Assignment
Go through the listing and copy every line word for word.

Listed entries
::::::::

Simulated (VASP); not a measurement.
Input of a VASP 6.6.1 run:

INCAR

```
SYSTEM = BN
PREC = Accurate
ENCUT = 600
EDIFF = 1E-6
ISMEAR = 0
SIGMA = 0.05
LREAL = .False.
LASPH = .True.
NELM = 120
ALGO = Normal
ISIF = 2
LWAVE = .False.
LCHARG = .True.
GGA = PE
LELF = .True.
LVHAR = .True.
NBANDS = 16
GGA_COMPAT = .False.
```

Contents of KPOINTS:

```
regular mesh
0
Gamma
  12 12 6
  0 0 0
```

::::::::

Task answer
Simulated (VASP); not a measurement.
Input of a VASP 6.6.1 run:

INCAR

```
SYSTEM = BN
PREC = Accurate
ENCUT = 600
EDIFF = 1E-6
ISMEAR = 0
SIGMA = 0.05
LREAL = .False.
LASPH = .True.
NELM = 120
ALGO = Normal
ISIF = 2
LWAVE = .False.
LCHARG = .True.
GGA = PE
LELF = .True.
LVHAR = .True.
NBANDS = 16
GGA_COMPAT = .False.
```

Contents of KPOINTS:

```
regular mesh
0
Gamma
  12 12 6
  0 0 0
```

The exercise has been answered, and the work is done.